### WORK ORDER
Extract exactly those lines that lie between the start of the material and the line with "C3H8O; CASSCF/ANO-RCC-VDZ, DKH2", including both boundary lines and no others.

### DATA EXCERPTS
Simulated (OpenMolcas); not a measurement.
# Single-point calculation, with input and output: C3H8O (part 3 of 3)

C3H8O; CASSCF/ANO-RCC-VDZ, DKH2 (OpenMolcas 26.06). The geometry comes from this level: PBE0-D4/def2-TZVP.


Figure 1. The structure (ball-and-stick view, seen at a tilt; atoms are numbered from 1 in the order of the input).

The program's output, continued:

### RESPONSE AREA
Simulated (OpenMolcas); not a measurement.
# Single-point calculation, with input and output: C3H8O (part 3 of 3)

C3H8O; CASSCF/ANO-RCC-VDZ, DKH2 (OpenMolcas 26.06). The geometry comes from this level: PBE0-D4/def2-TZVP.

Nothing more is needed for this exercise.